Work item - Transcribe only part of the material below: the lines from the one containing "- Valence electrons: 63" through the one containing "Si 4 | 3.14 |", inclusive, exactly as written.

Supplied records -
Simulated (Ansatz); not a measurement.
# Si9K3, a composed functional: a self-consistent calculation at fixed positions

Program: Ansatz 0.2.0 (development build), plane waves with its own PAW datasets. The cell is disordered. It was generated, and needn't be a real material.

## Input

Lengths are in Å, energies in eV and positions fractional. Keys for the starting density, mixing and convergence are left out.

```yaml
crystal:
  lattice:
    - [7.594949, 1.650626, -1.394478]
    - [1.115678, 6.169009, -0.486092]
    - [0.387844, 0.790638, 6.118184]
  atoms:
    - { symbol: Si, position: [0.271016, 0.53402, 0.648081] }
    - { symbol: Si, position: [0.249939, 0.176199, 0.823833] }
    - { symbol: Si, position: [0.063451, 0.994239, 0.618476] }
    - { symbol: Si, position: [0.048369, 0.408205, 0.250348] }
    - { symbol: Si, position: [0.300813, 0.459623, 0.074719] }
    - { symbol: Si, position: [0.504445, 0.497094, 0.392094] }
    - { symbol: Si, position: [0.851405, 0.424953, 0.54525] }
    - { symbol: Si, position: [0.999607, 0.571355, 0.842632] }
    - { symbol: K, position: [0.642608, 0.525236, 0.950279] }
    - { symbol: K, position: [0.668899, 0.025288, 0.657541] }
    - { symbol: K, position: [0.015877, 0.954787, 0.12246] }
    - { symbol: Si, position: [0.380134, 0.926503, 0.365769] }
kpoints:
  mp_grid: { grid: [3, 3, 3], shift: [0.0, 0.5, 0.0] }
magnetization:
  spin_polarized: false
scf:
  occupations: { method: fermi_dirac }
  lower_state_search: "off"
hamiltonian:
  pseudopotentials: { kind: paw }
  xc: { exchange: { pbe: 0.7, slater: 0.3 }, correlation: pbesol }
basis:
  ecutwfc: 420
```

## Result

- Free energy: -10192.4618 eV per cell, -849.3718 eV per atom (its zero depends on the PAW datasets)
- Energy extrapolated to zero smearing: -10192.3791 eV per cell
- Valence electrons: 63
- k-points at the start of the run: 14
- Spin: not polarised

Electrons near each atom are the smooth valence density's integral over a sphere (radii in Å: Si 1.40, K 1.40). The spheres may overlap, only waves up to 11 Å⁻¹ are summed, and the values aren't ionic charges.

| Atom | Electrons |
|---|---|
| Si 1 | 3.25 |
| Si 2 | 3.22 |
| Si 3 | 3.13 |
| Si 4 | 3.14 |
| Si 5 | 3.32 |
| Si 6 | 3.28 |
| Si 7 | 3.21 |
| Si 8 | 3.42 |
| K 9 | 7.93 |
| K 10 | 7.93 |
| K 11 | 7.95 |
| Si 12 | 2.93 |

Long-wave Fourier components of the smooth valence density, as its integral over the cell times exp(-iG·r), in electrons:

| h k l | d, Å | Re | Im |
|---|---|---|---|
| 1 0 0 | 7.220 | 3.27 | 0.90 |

Answer box -
- Valence electrons: 63
- k-points at the start of the run: 14
- Spin: not polarised

Electrons near each atom are the smooth valence density's integral over a sphere (radii in Å: Si 1.40, K 1.40). The spheres may overlap, only waves up to 11 Å⁻¹ are summed, and the values aren't ionic charges.

| Atom | Electrons |
|---|---|
| Si 1 | 3.25 |
| Si 2 | 3.22 |
| Si 3 | 3.13 |
| Si 4 | 3.14 |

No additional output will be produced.